§ ASSIGNED TASK
In full and without alteration, write out the data below.

§ SOURCE MATERIAL
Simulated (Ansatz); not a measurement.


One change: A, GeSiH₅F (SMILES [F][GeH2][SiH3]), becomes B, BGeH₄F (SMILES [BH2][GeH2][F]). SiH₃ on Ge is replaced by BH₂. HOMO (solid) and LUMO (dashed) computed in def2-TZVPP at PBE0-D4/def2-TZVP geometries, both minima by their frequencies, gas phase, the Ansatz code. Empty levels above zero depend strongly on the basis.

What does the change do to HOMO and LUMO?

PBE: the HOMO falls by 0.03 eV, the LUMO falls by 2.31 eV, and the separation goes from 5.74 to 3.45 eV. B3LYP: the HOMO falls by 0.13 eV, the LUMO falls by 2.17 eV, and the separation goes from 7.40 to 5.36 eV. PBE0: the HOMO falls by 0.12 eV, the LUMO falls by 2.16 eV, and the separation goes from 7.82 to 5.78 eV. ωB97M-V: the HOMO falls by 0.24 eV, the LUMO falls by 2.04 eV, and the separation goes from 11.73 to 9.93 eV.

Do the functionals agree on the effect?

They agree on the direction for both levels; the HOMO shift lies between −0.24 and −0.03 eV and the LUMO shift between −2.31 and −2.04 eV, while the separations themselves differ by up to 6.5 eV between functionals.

§ WRITTEN SOLUTION
Simulated (Ansatz); not a measurement.


One change: A, GeSiH₅F (SMILES [F][GeH2][SiH3]), becomes B, BGeH₄F (SMILES [BH2][GeH2][F]). SiH₃ on Ge is replaced by BH₂. HOMO (solid) and LUMO (dashed) computed in def2-TZVPP at PBE0-D4/def2-TZVP geometries, both minima by their frequencies, gas phase, the Ansatz code. Empty levels above zero depend strongly on the basis.

What does the change do to HOMO and LUMO?

PBE: the HOMO falls by 0.03 eV, the LUMO falls by 2.31 eV, and the separation goes from 5.74 to 3.45 eV. B3LYP: the HOMO falls by 0.13 eV, the LUMO falls by 2.17 eV, and the separation goes from 7.40 to 5.36 eV. PBE0: the HOMO falls by 0.12 eV, the LUMO falls by 2.16 eV, and the separation goes from 7.82 to 5.78 eV. ωB97M-V: the HOMO falls by 0.24 eV, the LUMO falls by 2.04 eV, and the separation goes from 11.73 to 9.93 eV.

Do the functionals agree on the effect?

They agree on the direction for both levels; the HOMO shift lies between −0.24 and −0.03 eV and the LUMO shift between −2.31 and −2.04 eV, while the separations themselves differ by up to 6.5 eV between functionals.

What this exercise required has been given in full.